******
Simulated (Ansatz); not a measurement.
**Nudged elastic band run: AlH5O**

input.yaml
******

Assignment. What you output should match every line above exactly.

Task result.
Simulated (Ansatz); not a measurement.
**Nudged elastic band run: AlH5O**

input.yaml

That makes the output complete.